## [Data excerpts]
============================================================

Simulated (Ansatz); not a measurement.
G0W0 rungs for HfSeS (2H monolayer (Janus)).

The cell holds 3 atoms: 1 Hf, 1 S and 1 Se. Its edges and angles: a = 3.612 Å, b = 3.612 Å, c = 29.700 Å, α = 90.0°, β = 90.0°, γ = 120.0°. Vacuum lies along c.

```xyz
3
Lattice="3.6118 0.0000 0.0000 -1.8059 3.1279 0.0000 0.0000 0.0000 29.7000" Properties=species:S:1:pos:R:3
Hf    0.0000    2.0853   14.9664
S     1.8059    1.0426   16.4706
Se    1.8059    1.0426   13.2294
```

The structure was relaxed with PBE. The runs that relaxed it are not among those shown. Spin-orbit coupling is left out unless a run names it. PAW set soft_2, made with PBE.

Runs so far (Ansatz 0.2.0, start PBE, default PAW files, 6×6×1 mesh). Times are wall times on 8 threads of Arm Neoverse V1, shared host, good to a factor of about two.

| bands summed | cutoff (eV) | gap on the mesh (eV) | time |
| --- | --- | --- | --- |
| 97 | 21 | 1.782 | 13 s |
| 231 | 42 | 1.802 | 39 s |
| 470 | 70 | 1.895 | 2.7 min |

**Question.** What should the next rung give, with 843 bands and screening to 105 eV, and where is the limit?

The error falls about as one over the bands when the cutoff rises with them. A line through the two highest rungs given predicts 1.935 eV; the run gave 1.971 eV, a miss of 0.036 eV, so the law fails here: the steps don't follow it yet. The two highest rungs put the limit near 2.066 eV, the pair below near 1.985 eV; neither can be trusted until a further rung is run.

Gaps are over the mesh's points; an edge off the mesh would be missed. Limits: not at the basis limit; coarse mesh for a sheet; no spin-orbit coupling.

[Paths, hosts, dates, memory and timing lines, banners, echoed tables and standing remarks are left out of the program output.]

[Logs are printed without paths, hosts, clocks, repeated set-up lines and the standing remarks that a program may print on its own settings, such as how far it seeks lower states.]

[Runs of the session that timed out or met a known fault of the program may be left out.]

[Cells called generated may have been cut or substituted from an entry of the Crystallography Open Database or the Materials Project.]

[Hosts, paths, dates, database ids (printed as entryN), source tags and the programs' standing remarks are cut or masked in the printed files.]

============================================================

## [Assigned task]
Beginning of the records through the line with "1.895 | 2.7 min |": return that span exactly and stop there.

## [Reply]
Simulated (Ansatz); not a measurement.
G0W0 rungs for HfSeS (2H monolayer (Janus)).

The cell holds 3 atoms: 1 Hf, 1 S and 1 Se. Its edges and angles: a = 3.612 Å, b = 3.612 Å, c = 29.700 Å, α = 90.0°, β = 90.0°, γ = 120.0°. Vacuum lies along c.

```xyz
3
Lattice="3.6118 0.0000 0.0000 -1.8059 3.1279 0.0000 0.0000 0.0000 29.7000" Properties=species:S:1:pos:R:3
Hf    0.0000    2.0853   14.9664
S     1.8059    1.0426   16.4706
Se    1.8059    1.0426   13.2294
```

The structure was relaxed with PBE. The runs that relaxed it are not among those shown. Spin-orbit coupling is left out unless a run names it. PAW set soft_2, made with PBE.

Runs so far (Ansatz 0.2.0, start PBE, default PAW files, 6×6×1 mesh). Times are wall times on 8 threads of Arm Neoverse V1, shared host, good to a factor of about two.

| bands summed | cutoff (eV) | gap on the mesh (eV) | time |
| --- | --- | --- | --- |
| 97 | 21 | 1.782 | 13 s |
| 231 | 42 | 1.802 | 39 s |
| 470 | 70 | 1.895 | 2.7 min |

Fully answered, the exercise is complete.